Requirement →
Lines from the beginning of the data below through the one containing "Calculated with Ansatz" are to be printed exactly as they appear.

Listed records →
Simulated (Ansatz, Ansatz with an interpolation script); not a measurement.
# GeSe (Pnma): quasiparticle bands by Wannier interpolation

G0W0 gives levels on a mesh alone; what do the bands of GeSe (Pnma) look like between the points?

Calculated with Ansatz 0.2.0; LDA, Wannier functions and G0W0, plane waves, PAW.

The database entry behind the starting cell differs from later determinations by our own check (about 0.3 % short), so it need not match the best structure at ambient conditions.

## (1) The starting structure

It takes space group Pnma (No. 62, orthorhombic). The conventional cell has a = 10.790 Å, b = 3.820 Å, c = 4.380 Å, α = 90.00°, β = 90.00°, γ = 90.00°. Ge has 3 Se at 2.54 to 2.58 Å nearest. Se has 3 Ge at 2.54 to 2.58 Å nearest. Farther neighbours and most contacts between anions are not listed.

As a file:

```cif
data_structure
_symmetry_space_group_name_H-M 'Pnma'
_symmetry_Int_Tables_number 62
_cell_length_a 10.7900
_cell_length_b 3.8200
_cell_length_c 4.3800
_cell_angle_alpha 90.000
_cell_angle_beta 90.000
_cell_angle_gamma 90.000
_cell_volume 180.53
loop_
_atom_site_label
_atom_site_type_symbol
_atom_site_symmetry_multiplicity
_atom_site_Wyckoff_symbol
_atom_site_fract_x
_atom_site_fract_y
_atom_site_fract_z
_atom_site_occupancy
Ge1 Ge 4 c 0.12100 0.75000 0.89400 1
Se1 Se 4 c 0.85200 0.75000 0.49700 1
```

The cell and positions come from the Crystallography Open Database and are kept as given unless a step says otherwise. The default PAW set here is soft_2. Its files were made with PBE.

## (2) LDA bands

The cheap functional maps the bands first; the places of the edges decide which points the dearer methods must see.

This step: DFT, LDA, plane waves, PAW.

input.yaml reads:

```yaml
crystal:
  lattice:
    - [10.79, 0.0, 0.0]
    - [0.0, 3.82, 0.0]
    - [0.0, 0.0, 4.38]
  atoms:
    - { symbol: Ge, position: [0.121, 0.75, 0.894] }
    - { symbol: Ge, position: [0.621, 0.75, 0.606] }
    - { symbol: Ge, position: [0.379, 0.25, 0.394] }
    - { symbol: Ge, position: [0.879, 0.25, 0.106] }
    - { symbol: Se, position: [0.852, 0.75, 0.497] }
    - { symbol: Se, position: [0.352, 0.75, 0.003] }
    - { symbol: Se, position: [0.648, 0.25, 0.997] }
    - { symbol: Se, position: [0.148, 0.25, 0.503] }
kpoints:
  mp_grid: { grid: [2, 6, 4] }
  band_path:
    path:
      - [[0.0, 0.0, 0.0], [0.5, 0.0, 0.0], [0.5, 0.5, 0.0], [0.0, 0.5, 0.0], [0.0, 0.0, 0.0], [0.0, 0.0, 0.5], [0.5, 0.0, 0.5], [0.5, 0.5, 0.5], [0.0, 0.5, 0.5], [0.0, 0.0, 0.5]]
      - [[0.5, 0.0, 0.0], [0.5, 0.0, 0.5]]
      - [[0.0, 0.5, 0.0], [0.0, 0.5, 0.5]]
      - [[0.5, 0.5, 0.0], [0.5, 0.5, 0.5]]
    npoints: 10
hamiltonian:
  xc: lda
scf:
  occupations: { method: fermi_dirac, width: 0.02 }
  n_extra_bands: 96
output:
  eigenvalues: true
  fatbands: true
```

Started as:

Result →
Simulated (Ansatz, Ansatz with an interpolation script); not a measurement.
# GeSe (Pnma): quasiparticle bands by Wannier interpolation

G0W0 gives levels on a mesh alone; what do the bands of GeSe (Pnma) look like between the points?

Calculated with Ansatz 0.2.0; LDA, Wannier functions and G0W0, plane waves, PAW.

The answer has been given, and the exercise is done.